Action item: Reproduce exactly the lines from the top of the records below through the line holding "### Step 1. The cell of the first run".

========================================

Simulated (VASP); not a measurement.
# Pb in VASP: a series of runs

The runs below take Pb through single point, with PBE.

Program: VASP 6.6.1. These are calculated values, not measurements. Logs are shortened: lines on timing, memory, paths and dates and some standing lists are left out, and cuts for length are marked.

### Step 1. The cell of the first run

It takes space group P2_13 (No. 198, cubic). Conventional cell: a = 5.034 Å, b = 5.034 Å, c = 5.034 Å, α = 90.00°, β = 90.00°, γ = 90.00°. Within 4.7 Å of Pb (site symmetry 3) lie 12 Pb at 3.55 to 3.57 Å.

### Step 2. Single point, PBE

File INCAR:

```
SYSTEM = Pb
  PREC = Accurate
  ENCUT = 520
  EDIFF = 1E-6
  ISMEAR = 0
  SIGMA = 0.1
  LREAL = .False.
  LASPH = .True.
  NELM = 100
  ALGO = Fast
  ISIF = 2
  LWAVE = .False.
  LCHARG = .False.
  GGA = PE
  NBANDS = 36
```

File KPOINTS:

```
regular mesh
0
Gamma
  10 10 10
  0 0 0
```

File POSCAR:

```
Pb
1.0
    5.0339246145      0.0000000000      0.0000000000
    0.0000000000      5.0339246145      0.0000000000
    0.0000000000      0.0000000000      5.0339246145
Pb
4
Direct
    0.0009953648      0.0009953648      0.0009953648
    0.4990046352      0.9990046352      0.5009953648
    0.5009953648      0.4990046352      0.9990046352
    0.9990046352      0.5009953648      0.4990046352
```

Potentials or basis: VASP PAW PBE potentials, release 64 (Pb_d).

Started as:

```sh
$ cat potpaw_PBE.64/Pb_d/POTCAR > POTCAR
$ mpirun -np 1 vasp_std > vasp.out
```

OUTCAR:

========================================

Written solution:
Simulated (VASP); not a measurement.
# Pb in VASP: a series of runs

The runs below take Pb through single point, with PBE.

Program: VASP 6.6.1. These are calculated values, not measurements. Logs are shortened: lines on timing, memory, paths and dates and some standing lists are left out, and cuts for length are marked.

### Step 1. The cell of the first run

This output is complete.